- - - - -
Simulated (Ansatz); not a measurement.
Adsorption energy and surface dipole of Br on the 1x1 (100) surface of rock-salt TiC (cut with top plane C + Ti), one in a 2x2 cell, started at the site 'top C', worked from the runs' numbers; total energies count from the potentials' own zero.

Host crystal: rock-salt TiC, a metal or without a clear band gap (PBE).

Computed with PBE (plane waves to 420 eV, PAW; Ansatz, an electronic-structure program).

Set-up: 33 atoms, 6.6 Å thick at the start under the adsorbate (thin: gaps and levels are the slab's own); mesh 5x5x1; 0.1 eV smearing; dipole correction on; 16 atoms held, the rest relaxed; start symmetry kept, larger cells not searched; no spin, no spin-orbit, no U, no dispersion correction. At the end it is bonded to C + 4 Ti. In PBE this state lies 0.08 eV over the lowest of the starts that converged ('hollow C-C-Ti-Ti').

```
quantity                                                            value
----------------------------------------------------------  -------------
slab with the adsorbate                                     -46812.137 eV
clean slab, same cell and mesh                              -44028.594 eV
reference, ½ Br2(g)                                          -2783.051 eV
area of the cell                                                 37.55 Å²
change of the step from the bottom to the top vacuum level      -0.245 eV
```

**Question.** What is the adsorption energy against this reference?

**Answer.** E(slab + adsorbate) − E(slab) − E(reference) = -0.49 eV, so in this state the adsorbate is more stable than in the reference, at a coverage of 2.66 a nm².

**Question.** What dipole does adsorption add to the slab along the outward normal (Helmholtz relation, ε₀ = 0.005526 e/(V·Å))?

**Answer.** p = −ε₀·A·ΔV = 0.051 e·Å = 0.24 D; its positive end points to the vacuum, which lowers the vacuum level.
- - - - -

Assigned task
Reprint the data above from the opening line to the line holding "Host crystal: rock-salt", inclusive, and nothing else.

Exercise result
Simulated (Ansatz); not a measurement.
Adsorption energy and surface dipole of Br on the 1x1 (100) surface of rock-salt TiC (cut with top plane C + Ti), one in a 2x2 cell, started at the site 'top C', worked from the runs' numbers; total energies count from the potentials' own zero.

Host crystal: rock-salt TiC, a metal or without a clear band gap (PBE).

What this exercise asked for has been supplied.